- [WORK INSTRUCTION]: Taking the first line of the listing as the start and the line containing "one is relaxed?**" as the end, reproduce everything in between exactly, both ends included.

- [RECORDS SUPPLIED]:
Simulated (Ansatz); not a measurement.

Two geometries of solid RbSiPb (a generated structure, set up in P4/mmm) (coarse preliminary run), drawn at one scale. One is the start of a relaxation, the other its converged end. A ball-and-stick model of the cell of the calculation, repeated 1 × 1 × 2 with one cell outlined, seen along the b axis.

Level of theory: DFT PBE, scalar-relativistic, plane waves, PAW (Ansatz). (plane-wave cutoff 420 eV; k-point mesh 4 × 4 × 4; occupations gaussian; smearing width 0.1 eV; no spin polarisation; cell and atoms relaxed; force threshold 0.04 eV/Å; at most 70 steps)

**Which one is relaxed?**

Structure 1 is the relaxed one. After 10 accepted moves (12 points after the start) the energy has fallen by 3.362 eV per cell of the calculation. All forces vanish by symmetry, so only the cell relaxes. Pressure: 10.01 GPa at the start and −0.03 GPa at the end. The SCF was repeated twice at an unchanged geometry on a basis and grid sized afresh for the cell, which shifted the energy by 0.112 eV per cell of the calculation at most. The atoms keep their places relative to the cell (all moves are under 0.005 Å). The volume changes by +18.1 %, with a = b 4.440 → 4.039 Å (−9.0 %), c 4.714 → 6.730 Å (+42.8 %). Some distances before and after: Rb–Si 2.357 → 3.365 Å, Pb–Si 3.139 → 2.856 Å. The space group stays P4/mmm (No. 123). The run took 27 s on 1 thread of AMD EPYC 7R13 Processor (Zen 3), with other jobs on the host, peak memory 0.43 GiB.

- [RESULT]:
Simulated (Ansatz); not a measurement.

Two geometries of solid RbSiPb (a generated structure, set up in P4/mmm) (coarse preliminary run), drawn at one scale. One is the start of a relaxation, the other its converged end. A ball-and-stick model of the cell of the calculation, repeated 1 × 1 × 2 with one cell outlined, seen along the b axis.

Level of theory: DFT PBE, scalar-relativistic, plane waves, PAW (Ansatz). (plane-wave cutoff 420 eV; k-point mesh 4 × 4 × 4; occupations gaussian; smearing width 0.1 eV; no spin polarisation; cell and atoms relaxed; force threshold 0.04 eV/Å; at most 70 steps)

**Which one is relaxed?**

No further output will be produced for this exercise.